- **DATA EXTRACTS**:
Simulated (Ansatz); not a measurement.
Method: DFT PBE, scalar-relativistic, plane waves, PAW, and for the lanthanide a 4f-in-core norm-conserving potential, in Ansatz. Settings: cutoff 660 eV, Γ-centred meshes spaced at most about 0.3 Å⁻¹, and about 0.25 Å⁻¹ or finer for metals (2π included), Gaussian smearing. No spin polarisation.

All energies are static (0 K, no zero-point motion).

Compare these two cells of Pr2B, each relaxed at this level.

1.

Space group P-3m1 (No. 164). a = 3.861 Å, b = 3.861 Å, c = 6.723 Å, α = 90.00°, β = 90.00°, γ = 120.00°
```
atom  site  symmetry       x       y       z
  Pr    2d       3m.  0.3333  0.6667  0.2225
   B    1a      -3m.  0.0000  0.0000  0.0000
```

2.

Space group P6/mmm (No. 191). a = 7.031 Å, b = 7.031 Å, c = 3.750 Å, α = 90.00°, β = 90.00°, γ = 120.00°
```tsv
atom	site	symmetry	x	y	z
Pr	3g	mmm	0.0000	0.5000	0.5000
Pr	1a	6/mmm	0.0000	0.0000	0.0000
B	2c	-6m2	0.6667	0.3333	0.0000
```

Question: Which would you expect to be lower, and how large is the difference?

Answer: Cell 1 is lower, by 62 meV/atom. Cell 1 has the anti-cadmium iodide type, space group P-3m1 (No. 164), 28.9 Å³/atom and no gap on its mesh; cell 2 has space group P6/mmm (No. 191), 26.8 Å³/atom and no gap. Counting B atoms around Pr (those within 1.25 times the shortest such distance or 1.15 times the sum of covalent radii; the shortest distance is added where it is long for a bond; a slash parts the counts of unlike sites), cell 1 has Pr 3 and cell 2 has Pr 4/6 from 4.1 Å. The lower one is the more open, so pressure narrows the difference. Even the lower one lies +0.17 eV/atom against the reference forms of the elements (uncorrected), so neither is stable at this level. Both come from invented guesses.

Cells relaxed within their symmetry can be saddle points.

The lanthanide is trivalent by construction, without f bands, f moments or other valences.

- **ASSIGNMENT**: Of all the entries above, retype exactly the lines from the line with "Space group P6/mmm (No. 191)." to the line with "Cells relaxed within", both included, and no others.

- **WRITTEN ANSWER**:
Space group P6/mmm (No. 191). a = 7.031 Å, b = 7.031 Å, c = 3.750 Å, α = 90.00°, β = 90.00°, γ = 120.00°
```tsv
atom	site	symmetry	x	y	z
Pr	3g	mmm	0.0000	0.5000	0.5000
Pr	1a	6/mmm	0.0000	0.0000	0.0000
B	2c	-6m2	0.6667	0.3333	0.0000
```

Question: Which would you expect to be lower, and how large is the difference?

Answer: Cell 1 is lower, by 62 meV/atom. Cell 1 has the anti-cadmium iodide type, space group P-3m1 (No. 164), 28.9 Å³/atom and no gap on its mesh; cell 2 has space group P6/mmm (No. 191), 26.8 Å³/atom and no gap. Counting B atoms around Pr (those within 1.25 times the shortest such distance or 1.15 times the sum of covalent radii; the shortest distance is added where it is long for a bond; a slash parts the counts of unlike sites), cell 1 has Pr 3 and cell 2 has Pr 4/6 from 4.1 Å. The lower one is the more open, so pressure narrows the difference. Even the lower one lies +0.17 eV/atom against the reference forms of the elements (uncorrected), so neither is stable at this level. Both come from invented guesses.

Cells relaxed within their symmetry can be saddle points.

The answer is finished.